## WORK ITEM:
The first line of the data below and every line after it, through the one with "Space group Pm-3m", must be transcribed without change.

## AVAILABLE DATA:
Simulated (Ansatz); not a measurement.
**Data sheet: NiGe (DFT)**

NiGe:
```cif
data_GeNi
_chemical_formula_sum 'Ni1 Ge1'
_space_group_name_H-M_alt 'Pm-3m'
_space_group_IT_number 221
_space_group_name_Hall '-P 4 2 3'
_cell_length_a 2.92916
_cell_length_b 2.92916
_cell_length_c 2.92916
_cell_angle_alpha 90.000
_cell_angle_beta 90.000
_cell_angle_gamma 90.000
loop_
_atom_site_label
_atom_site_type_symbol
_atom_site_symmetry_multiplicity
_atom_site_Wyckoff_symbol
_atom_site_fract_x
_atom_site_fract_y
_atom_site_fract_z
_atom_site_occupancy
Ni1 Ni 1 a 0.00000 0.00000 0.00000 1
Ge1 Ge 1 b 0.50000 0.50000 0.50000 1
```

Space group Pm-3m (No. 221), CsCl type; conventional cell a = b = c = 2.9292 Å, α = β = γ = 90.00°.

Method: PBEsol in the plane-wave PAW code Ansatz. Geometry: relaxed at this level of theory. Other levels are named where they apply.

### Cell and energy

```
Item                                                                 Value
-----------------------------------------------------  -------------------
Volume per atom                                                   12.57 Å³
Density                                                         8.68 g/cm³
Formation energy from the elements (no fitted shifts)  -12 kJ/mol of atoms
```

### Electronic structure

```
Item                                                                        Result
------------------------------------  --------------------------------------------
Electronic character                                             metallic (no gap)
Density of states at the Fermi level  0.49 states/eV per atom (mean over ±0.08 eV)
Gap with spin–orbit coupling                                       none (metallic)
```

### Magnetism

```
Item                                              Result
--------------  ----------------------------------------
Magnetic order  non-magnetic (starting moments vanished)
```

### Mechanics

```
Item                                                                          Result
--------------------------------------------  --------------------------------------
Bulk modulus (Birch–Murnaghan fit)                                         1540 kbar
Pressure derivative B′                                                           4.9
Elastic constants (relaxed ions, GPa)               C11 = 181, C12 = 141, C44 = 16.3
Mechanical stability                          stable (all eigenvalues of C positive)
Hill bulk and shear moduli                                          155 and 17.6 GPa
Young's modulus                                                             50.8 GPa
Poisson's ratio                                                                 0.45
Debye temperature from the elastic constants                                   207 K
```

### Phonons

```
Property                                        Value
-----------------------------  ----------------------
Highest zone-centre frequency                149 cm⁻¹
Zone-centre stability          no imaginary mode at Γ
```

## WRITTEN RESPONSE:
Simulated (Ansatz); not a measurement.
**Data sheet: NiGe (DFT)**

NiGe:
```cif
data_GeNi
_chemical_formula_sum 'Ni1 Ge1'
_space_group_name_H-M_alt 'Pm-3m'
_space_group_IT_number 221
_space_group_name_Hall '-P 4 2 3'
_cell_length_a 2.92916
_cell_length_b 2.92916
_cell_length_c 2.92916
_cell_angle_alpha 90.000
_cell_angle_beta 90.000
_cell_angle_gamma 90.000
loop_
_atom_site_label
_atom_site_type_symbol
_atom_site_symmetry_multiplicity
_atom_site_Wyckoff_symbol
_atom_site_fract_x
_atom_site_fract_y
_atom_site_fract_z
_atom_site_occupancy
Ni1 Ni 1 a 0.00000 0.00000 0.00000 1
Ge1 Ge 1 b 0.50000 0.50000 0.50000 1
```

Space group Pm-3m (No. 221), CsCl type; conventional cell a = b = c = 2.9292 Å, α = β = γ = 90.00°.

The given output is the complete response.